Work request => Give back the entries verbatim.

-- Study material follows --
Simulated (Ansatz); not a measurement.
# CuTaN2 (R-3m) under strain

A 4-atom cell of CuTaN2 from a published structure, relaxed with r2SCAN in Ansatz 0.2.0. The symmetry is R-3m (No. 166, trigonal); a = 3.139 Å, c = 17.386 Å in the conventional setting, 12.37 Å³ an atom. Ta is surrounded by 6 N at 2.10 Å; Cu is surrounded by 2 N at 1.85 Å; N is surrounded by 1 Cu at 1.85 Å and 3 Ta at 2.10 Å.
-- Study material concluded --

Answer space =>
Simulated (Ansatz); not a measurement.
# CuTaN2 (R-3m) under strain

A 4-atom cell of CuTaN2 from a published structure, relaxed with r2SCAN in Ansatz 0.2.0. The symmetry is R-3m (No. 166, trigonal); a = 3.139 Å, c = 17.386 Å in the conventional setting, 12.37 Å³ an atom. Ta is surrounded by 6 N at 2.10 Å; Cu is surrounded by 2 N at 1.85 Å; N is surrounded by 1 Cu at 1.85 Å and 3 Ta at 2.10 Å.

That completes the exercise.